**Work item**
Repeat the lines of the data exactly, from the first one through the one that contains "- Dipole correction: no".

**Exercise data**
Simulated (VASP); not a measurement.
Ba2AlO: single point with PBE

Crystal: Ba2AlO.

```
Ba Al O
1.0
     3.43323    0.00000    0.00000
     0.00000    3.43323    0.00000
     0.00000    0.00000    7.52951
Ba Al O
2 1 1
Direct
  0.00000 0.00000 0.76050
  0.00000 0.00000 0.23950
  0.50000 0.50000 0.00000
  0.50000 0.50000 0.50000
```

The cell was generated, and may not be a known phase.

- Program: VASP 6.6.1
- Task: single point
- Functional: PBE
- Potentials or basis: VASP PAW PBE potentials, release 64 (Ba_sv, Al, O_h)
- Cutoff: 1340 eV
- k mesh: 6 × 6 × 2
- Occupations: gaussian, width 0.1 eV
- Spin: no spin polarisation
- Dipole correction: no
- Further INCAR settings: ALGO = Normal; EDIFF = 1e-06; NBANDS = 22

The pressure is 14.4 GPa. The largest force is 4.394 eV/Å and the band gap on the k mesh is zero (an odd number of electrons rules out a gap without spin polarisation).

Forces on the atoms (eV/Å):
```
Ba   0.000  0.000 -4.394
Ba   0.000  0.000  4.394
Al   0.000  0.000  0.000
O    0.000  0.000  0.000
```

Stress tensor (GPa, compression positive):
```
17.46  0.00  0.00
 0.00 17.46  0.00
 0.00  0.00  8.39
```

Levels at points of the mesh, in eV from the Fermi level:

**Expected answer**
Simulated (VASP); not a measurement.
Ba2AlO: single point with PBE

Crystal: Ba2AlO.

```
Ba Al O
1.0
     3.43323    0.00000    0.00000
     0.00000    3.43323    0.00000
     0.00000    0.00000    7.52951
Ba Al O
2 1 1
Direct
  0.00000 0.00000 0.76050
  0.00000 0.00000 0.23950
  0.50000 0.50000 0.00000
  0.50000 0.50000 0.50000
```

The cell was generated, and may not be a known phase.

- Program: VASP 6.6.1
- Task: single point
- Functional: PBE
- Potentials or basis: VASP PAW PBE potentials, release 64 (Ba_sv, Al, O_h)
- Cutoff: 1340 eV
- k mesh: 6 × 6 × 2
- Occupations: gaussian, width 0.1 eV
- Spin: no spin polarisation
- Dipole correction: no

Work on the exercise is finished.